TASK ITEM — Each line below is to be written out once more, precisely as given.

━━ SOURCE INFORMATION
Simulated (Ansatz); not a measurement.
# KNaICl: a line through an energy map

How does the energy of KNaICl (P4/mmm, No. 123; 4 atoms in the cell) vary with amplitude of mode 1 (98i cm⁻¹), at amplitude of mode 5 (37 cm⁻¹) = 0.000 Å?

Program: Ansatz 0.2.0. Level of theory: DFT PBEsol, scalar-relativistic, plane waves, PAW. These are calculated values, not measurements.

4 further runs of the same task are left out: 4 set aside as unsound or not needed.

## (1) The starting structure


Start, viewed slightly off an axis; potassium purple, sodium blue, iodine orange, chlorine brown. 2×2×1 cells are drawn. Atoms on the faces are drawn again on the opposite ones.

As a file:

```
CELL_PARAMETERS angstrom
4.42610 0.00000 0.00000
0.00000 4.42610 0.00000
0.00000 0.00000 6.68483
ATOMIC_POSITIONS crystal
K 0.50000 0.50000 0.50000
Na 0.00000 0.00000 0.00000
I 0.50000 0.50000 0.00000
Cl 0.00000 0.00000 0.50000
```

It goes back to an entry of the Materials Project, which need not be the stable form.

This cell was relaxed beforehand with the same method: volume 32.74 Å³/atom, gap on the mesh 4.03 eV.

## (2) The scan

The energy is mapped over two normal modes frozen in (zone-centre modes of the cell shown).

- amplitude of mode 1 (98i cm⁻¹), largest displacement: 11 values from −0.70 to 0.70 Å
━━━━

TASK ANSWER —
Simulated (Ansatz); not a measurement.
# KNaICl: a line through an energy map

How does the energy of KNaICl (P4/mmm, No. 123; 4 atoms in the cell) vary with amplitude of mode 1 (98i cm⁻¹), at amplitude of mode 5 (37 cm⁻¹) = 0.000 Å?

Program: Ansatz 0.2.0. Level of theory: DFT PBEsol, scalar-relativistic, plane waves, PAW. These are calculated values, not measurements.

4 further runs of the same task are left out: 4 set aside as unsound or not needed.

## (1) The starting structure


Start, viewed slightly off an axis; potassium purple, sodium blue, iodine orange, chlorine brown. 2×2×1 cells are drawn. Atoms on the faces are drawn again on the opposite ones.

As a file:

```
CELL_PARAMETERS angstrom
4.42610 0.00000 0.00000
0.00000 4.42610 0.00000
0.00000 0.00000 6.68483
ATOMIC_POSITIONS crystal
K 0.50000 0.50000 0.50000
Na 0.00000 0.00000 0.00000
I 0.50000 0.50000 0.00000
Cl 0.00000 0.00000 0.50000
```

It goes back to an entry of the Materials Project, which need not be the stable form.

This cell was relaxed beforehand with the same method: volume 32.74 Å³/atom, gap on the mesh 4.03 eV.

## (2) The scan

The energy is mapped over two normal modes frozen in (zone-centre modes of the cell shown).

- amplitude of mode 1 (98i cm⁻¹), largest displacement: 11 values from −0.70 to 0.70 Å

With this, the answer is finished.